REQUIRED ACTION >>
Quote the whole listing word for word, please.

DATASET >>
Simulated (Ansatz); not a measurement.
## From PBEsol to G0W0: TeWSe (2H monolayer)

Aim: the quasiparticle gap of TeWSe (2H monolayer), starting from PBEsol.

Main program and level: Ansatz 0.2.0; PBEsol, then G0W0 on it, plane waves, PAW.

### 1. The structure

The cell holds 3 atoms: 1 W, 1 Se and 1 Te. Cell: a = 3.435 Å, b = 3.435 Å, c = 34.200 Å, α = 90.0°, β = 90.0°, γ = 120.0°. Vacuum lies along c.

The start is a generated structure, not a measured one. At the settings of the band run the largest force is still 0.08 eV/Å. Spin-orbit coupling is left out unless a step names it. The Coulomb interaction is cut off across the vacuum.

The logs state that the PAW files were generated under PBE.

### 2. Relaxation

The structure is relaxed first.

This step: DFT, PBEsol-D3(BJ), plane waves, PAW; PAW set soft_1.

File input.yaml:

TASK RESPONSE >>
Simulated (Ansatz); not a measurement.
## From PBEsol to G0W0: TeWSe (2H monolayer)

Aim: the quasiparticle gap of TeWSe (2H monolayer), starting from PBEsol.

Main program and level: Ansatz 0.2.0; PBEsol, then G0W0 on it, plane waves, PAW.

### 1. The structure

The cell holds 3 atoms: 1 W, 1 Se and 1 Te. Cell: a = 3.435 Å, b = 3.435 Å, c = 34.200 Å, α = 90.0°, β = 90.0°, γ = 120.0°. Vacuum lies along c.

The start is a generated structure, not a measured one. At the settings of the band run the largest force is still 0.08 eV/Å. Spin-orbit coupling is left out unless a step names it. The Coulomb interaction is cut off across the vacuum.

The logs state that the PAW files were generated under PBE.

### 2. Relaxation

The structure is relaxed first.

This step: DFT, PBEsol-D3(BJ), plane waves, PAW; PAW set soft_1.

File input.yaml:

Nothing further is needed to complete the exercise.